SUPPLIED DATA:
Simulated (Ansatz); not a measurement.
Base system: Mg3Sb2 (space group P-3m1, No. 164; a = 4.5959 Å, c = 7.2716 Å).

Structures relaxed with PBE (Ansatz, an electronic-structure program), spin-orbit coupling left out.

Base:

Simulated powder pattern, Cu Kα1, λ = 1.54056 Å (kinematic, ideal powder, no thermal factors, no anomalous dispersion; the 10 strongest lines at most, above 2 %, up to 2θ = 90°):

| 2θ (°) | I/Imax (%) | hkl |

ACTIVITY: Please give all of the entries again, exactly as written.

WRITTEN REPLY:
Simulated (Ansatz); not a measurement.
Base system: Mg3Sb2 (space group P-3m1, No. 164; a = 4.5959 Å, c = 7.2716 Å).

Structures relaxed with PBE (Ansatz, an electronic-structure program), spin-orbit coupling left out.

Base:

Simulated powder pattern, Cu Kα1, λ = 1.54056 Å (kinematic, ideal powder, no thermal factors, no anomalous dispersion; the 10 strongest lines at most, above 2 %, up to 2θ = 90°):

| 2θ (°) | I/Imax (%) | hkl |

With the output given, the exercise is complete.